* _Required action_:
Give an exact copy of the lines from the beginning of the listing below to the "Does confinement change" line, inclusive.

* _Data listing_:
::::

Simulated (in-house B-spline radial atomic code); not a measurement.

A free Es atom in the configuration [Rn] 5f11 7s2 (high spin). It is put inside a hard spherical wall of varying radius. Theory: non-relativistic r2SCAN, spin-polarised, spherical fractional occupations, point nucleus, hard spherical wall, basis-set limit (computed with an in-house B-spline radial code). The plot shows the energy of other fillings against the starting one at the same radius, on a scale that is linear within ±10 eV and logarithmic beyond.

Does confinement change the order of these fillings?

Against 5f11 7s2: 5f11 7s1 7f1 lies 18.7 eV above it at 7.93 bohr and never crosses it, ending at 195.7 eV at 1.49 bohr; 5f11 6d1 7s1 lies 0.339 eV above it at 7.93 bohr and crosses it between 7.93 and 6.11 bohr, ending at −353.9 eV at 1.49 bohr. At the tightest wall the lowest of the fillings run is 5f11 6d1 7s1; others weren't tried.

::::

* _Written reply_:
Simulated (in-house B-spline radial atomic code); not a measurement.

A free Es atom in the configuration [Rn] 5f11 7s2 (high spin). It is put inside a hard spherical wall of varying radius. Theory: non-relativistic r2SCAN, spin-polarised, spherical fractional occupations, point nucleus, hard spherical wall, basis-set limit (computed with an in-house B-spline radial code). The plot shows the energy of other fillings against the starting one at the same radius, on a scale that is linear within ±10 eV and logarithmic beyond.

Does confinement change the order of these fillings?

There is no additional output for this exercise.